**EXERCISE:** Set down, please, exactly the lines below that run from the line with "The relaxed structure" to the line with "The sampling is now a 2×2×2 shifted mesh.", both lines included.

**DATA PROVIDED:**
● ● ● ● ●

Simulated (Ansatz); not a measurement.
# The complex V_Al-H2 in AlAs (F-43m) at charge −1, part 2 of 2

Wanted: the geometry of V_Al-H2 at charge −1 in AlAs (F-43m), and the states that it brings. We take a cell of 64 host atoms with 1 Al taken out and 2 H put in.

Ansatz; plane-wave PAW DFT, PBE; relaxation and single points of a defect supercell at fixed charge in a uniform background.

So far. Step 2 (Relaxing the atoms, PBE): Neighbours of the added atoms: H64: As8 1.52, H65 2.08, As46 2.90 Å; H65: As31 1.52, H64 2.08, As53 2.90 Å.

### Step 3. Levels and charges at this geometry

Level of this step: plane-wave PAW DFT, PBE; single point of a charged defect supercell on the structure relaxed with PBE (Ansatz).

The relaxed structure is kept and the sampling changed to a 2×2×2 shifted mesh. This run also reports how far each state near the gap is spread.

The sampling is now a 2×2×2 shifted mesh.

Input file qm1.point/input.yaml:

● ● ● ● ●

**WRITTEN SOLUTION:**
The relaxed structure is kept and the sampling changed to a 2×2×2 shifted mesh. This run also reports how far each state near the gap is spread.

The sampling is now a 2×2×2 shifted mesh.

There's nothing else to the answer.